Repeat the records below exactly, beginning at the first line and finishing with the line that contains "of (111) layers**".

-- Opening Marker --
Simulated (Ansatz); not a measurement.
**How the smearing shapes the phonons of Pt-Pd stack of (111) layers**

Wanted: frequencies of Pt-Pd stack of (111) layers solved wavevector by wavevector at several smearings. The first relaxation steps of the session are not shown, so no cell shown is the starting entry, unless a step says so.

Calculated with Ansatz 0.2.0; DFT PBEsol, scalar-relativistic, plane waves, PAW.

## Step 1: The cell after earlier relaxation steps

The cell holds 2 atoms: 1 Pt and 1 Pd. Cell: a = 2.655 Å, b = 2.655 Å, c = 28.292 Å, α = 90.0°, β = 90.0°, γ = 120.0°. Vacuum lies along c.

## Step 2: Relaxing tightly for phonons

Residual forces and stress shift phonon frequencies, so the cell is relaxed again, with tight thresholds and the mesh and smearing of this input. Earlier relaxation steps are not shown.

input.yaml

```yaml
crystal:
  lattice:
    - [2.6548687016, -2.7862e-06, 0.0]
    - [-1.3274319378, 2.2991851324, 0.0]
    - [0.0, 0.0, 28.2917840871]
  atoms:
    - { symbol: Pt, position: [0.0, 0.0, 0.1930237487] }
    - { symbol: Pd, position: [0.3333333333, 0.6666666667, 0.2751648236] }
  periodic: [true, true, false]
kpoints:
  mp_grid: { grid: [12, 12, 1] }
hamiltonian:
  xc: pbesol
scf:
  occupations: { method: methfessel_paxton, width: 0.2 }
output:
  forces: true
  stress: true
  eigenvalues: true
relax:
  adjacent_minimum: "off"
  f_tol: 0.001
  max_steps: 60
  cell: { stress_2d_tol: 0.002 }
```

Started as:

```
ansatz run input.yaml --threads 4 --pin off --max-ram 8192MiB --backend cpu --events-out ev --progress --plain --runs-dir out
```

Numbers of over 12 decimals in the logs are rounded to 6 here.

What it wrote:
-- Closing Marker --

▶ [Your response]:
Simulated (Ansatz); not a measurement.
**How the smearing shapes the phonons of Pt-Pd stack of (111) layers**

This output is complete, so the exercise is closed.